[Opening Provided information section]

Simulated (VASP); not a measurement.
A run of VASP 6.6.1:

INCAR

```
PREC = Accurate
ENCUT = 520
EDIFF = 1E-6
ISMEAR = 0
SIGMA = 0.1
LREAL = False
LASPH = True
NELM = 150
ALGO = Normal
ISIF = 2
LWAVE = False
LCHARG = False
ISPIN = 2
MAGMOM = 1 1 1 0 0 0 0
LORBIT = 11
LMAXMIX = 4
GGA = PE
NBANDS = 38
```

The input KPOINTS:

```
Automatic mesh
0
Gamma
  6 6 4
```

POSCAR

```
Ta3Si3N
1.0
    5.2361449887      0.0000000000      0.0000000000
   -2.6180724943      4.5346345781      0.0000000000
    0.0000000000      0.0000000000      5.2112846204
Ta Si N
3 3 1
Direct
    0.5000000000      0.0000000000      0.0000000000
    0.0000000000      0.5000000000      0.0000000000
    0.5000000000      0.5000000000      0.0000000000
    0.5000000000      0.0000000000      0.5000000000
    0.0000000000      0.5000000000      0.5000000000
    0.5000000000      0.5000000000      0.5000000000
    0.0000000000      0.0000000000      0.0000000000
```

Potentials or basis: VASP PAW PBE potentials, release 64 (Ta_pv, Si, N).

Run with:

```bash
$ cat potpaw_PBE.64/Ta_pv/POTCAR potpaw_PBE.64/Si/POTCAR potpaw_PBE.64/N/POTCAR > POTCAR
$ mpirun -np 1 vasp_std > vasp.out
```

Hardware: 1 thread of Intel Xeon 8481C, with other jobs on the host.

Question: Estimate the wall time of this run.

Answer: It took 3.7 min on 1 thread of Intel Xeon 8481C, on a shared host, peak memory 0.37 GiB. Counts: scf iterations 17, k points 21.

[Closing Provided information section]

Assigned task:
Output the records above exactly, from their first line through the line that contains "Question: Estimate the wall time of this run.", and add nothing.

Problem solution:
Simulated (VASP); not a measurement.
A run of VASP 6.6.1:

INCAR

```
PREC = Accurate
ENCUT = 520
EDIFF = 1E-6
ISMEAR = 0
SIGMA = 0.1
LREAL = False
LASPH = True
NELM = 150
ALGO = Normal
ISIF = 2
LWAVE = False
LCHARG = False
ISPIN = 2
MAGMOM = 1 1 1 0 0 0 0
LORBIT = 11
LMAXMIX = 4
GGA = PE
NBANDS = 38
```

The input KPOINTS:

```
Automatic mesh
0
Gamma
  6 6 4
```

POSCAR

```
Ta3Si3N
1.0
    5.2361449887      0.0000000000      0.0000000000
   -2.6180724943      4.5346345781      0.0000000000
    0.0000000000      0.0000000000      5.2112846204
Ta Si N
3 3 1
Direct
    0.5000000000      0.0000000000      0.0000000000
    0.0000000000      0.5000000000      0.0000000000
    0.5000000000      0.5000000000      0.0000000000
    0.5000000000      0.0000000000      0.5000000000
    0.0000000000      0.5000000000      0.5000000000
    0.5000000000      0.5000000000      0.5000000000
    0.0000000000      0.0000000000      0.0000000000
```

Potentials or basis: VASP PAW PBE potentials, release 64 (Ta_pv, Si, N).

Run with:

```bash
$ cat potpaw_PBE.64/Ta_pv/POTCAR potpaw_PBE.64/Si/POTCAR potpaw_PBE.64/N/POTCAR > POTCAR
$ mpirun -np 1 vasp_std > vasp.out
```

Hardware: 1 thread of Intel Xeon 8481C, with other jobs on the host.

Question: Estimate the wall time of this run.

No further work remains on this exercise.